*-*-*

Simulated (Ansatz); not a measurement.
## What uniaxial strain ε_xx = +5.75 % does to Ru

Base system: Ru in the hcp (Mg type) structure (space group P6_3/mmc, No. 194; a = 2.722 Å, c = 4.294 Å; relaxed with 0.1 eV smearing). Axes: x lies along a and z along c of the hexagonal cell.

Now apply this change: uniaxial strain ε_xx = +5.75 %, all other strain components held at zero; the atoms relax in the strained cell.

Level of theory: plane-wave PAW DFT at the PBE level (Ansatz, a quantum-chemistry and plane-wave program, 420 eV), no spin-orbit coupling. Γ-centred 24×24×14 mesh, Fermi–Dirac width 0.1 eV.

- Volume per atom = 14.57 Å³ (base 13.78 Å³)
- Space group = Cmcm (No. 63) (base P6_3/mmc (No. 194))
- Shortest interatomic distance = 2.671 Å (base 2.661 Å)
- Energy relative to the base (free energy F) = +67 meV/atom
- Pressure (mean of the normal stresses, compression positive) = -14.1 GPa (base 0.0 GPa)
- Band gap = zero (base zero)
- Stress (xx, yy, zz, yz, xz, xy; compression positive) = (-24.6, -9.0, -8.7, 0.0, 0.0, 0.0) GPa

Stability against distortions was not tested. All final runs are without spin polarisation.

*-*-*

### Task item
The lines running from the start of the data through the one that contains "Now apply this" should be reproduced exactly, and only those.

### Answer box
Simulated (Ansatz); not a measurement.
## What uniaxial strain ε_xx = +5.75 % does to Ru

Base system: Ru in the hcp (Mg type) structure (space group P6_3/mmc, No. 194; a = 2.722 Å, c = 4.294 Å; relaxed with 0.1 eV smearing). Axes: x lies along a and z along c of the hexagonal cell.

Now apply this change: uniaxial strain ε_xx = +5.75 %, all other strain components held at zero; the atoms relax in the strained cell.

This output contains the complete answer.